▸ **WORK TASK**
Of all the entries below, only the lines from the one with "## ZrSeS: one setting at a time in tblite" up to and including the one with "Simulated with tblite" are to be duplicated exactly.

- - - - -

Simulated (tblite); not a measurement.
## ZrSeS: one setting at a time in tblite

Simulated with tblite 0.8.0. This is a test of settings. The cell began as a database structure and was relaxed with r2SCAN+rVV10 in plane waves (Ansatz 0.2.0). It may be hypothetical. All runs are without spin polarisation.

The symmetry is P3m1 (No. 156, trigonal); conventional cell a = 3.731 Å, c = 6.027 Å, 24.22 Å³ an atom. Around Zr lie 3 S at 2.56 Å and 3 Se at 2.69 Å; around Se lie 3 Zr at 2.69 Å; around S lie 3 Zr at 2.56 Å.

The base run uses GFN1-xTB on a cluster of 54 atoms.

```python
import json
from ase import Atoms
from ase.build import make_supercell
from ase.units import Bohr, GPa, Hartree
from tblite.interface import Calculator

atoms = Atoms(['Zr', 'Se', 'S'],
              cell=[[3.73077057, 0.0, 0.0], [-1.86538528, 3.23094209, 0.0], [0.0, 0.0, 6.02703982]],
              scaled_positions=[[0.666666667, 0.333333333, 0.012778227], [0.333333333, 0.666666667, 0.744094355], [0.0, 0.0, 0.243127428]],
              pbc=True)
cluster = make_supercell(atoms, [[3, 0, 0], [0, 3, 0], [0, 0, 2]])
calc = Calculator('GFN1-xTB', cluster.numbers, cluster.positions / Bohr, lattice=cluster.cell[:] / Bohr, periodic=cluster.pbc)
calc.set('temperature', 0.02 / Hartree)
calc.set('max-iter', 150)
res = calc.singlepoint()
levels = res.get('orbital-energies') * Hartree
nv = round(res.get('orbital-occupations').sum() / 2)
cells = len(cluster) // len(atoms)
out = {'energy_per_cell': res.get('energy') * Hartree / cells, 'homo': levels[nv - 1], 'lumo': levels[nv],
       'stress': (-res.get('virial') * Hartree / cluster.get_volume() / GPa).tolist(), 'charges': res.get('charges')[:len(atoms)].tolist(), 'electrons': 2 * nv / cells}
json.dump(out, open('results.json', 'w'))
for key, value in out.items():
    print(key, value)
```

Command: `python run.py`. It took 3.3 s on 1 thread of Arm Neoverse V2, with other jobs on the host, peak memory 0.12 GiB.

- - - - -

▸ **PROBLEM SOLUTION**
## ZrSeS: one setting at a time in tblite

Simulated with tblite 0.8.0. This is a test of settings. The cell began as a database structure and was relaxed with r2SCAN+rVV10 in plane waves (Ansatz 0.2.0). It may be hypothetical. All runs are without spin polarisation.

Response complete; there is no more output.